▶ _Requirement_
Reproduce the entries below exactly, but only from the line containing "# Code comparison" to the line containing "The spread over", inclusive.

▶ _Input data_
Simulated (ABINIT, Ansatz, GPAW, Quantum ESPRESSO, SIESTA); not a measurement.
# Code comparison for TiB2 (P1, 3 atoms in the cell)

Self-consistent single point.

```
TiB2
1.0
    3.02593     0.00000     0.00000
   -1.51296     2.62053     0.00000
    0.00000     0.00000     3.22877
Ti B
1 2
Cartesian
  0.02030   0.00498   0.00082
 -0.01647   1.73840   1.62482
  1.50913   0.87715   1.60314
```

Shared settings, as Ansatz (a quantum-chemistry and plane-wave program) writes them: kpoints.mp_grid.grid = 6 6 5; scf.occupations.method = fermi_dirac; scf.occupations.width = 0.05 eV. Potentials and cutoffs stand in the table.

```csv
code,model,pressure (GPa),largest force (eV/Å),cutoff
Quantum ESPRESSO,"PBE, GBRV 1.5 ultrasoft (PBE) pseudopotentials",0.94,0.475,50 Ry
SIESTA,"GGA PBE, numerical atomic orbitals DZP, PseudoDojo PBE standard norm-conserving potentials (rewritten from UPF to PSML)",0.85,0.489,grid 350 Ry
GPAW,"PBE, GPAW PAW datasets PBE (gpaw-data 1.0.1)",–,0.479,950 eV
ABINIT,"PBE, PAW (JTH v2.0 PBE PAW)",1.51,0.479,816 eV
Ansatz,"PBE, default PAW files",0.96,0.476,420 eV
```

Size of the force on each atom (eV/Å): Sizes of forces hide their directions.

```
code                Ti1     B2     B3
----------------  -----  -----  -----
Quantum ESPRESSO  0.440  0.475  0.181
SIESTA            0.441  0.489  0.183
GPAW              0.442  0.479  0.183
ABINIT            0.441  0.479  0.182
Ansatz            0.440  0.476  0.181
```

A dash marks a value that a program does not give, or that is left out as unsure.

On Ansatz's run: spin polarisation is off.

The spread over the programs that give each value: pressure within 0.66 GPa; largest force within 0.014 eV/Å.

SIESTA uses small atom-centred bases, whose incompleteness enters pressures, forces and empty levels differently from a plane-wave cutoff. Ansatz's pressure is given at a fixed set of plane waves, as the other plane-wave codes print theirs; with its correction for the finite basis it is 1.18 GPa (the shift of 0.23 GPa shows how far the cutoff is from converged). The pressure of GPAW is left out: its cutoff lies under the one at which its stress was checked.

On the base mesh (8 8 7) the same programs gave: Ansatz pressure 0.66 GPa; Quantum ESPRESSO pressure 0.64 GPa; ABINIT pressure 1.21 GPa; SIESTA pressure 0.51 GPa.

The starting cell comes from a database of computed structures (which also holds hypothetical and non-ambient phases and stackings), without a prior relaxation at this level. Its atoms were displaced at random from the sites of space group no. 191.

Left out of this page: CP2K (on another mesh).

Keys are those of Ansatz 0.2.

▶ _Answer section_
# Code comparison for TiB2 (P1, 3 atoms in the cell)

Self-consistent single point.

```
TiB2
1.0
    3.02593     0.00000     0.00000
   -1.51296     2.62053     0.00000
    0.00000     0.00000     3.22877
Ti B
1 2
Cartesian
  0.02030   0.00498   0.00082
 -0.01647   1.73840   1.62482
  1.50913   0.87715   1.60314
```

Shared settings, as Ansatz (a quantum-chemistry and plane-wave program) writes them: kpoints.mp_grid.grid = 6 6 5; scf.occupations.method = fermi_dirac; scf.occupations.width = 0.05 eV. Potentials and cutoffs stand in the table.

```csv
code,model,pressure (GPa),largest force (eV/Å),cutoff
Quantum ESPRESSO,"PBE, GBRV 1.5 ultrasoft (PBE) pseudopotentials",0.94,0.475,50 Ry
SIESTA,"GGA PBE, numerical atomic orbitals DZP, PseudoDojo PBE standard norm-conserving potentials (rewritten from UPF to PSML)",0.85,0.489,grid 350 Ry
GPAW,"PBE, GPAW PAW datasets PBE (gpaw-data 1.0.1)",–,0.479,950 eV
ABINIT,"PBE, PAW (JTH v2.0 PBE PAW)",1.51,0.479,816 eV
Ansatz,"PBE, default PAW files",0.96,0.476,420 eV
```

Size of the force on each atom (eV/Å): Sizes of forces hide their directions.

```
code                Ti1     B2     B3
----------------  -----  -----  -----
Quantum ESPRESSO  0.440  0.475  0.181
SIESTA            0.441  0.489  0.183
GPAW              0.442  0.479  0.183
ABINIT            0.441  0.479  0.182
Ansatz            0.440  0.476  0.181
```

A dash marks a value that a program does not give, or that is left out as unsure.

On Ansatz's run: spin polarisation is off.

The spread over the programs that give each value: pressure within 0.66 GPa; largest force within 0.014 eV/Å.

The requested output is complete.